DATASET EXCERPTS.
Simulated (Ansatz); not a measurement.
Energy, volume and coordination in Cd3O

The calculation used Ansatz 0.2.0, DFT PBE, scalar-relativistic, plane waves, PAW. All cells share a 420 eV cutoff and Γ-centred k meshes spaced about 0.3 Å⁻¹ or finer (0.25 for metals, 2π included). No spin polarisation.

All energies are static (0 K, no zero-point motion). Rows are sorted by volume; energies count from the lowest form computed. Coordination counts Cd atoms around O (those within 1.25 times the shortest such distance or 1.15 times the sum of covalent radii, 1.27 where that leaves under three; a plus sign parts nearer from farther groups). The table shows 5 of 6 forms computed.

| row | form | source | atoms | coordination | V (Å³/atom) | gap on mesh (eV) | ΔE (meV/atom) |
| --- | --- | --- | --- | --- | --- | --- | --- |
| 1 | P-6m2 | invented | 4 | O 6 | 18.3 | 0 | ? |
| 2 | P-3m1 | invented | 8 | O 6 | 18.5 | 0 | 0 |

ASSIGNMENT. Each record above is to be given again without any change to its wording.

WRITTEN REPLY.
Simulated (Ansatz); not a measurement.
Energy, volume and coordination in Cd3O

The calculation used Ansatz 0.2.0, DFT PBE, scalar-relativistic, plane waves, PAW. All cells share a 420 eV cutoff and Γ-centred k meshes spaced about 0.3 Å⁻¹ or finer (0.25 for metals, 2π included). No spin polarisation.

All energies are static (0 K, no zero-point motion). Rows are sorted by volume; energies count from the lowest form computed. Coordination counts Cd atoms around O (those within 1.25 times the shortest such distance or 1.15 times the sum of covalent radii, 1.27 where that leaves under three; a plus sign parts nearer from farther groups). The table shows 5 of 6 forms computed.

| row | form | source | atoms | coordination | V (Å³/atom) | gap on mesh (eV) | ΔE (meV/atom) |
| --- | --- | --- | --- | --- | --- | --- | --- |
| 1 | P-6m2 | invented | 4 | O 6 | 18.3 | 0 | ? |
| 2 | P-3m1 | invented | 8 | O 6 | 18.5 | 0 | 0 |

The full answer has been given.